- - -
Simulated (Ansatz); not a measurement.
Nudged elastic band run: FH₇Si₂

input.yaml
- - -

Work task: Write out the data again in full. Match it exactly.

Written reply:
Simulated (Ansatz); not a measurement.
Nudged elastic band run: FH₇Si₂

input.yaml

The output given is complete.